START SUPPLIED INFORMATION

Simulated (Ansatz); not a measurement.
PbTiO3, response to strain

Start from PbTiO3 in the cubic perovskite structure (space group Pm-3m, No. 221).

END SUPPLIED INFORMATION

--- EXERCISE ---
Write out the listing again. Keep every character the same.

--- EXPECTED ANSWER ---
Simulated (Ansatz); not a measurement.
PbTiO3, response to strain

Start from PbTiO3 in the cubic perovskite structure (space group Pm-3m, No. 221).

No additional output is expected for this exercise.